Segment Start: DATA RECORDS

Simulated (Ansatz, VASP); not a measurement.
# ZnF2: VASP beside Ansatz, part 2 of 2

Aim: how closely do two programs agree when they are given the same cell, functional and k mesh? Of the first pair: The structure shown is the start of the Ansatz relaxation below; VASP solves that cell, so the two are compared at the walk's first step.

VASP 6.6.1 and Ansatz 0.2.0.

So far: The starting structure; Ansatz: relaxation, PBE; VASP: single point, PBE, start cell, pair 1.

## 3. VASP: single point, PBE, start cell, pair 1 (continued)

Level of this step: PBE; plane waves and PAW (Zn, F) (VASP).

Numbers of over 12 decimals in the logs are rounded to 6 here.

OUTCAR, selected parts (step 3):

Segment End: DATA RECORDS

A verbatim restatement of all the entries above is required.

> [TASK OUTPUT]:
Simulated (Ansatz, VASP); not a measurement.
# ZnF2: VASP beside Ansatz, part 2 of 2

Aim: how closely do two programs agree when they are given the same cell, functional and k mesh? Of the first pair: The structure shown is the start of the Ansatz relaxation below; VASP solves that cell, so the two are compared at the walk's first step.

VASP 6.6.1 and Ansatz 0.2.0.

So far: The starting structure; Ansatz: relaxation, PBE; VASP: single point, PBE, start cell, pair 1.

## 3. VASP: single point, PBE, start cell, pair 1 (continued)

Level of this step: PBE; plane waves and PAW (Zn, F) (VASP).

Numbers of over 12 decimals in the logs are rounded to 6 here.

OUTCAR, selected parts (step 3):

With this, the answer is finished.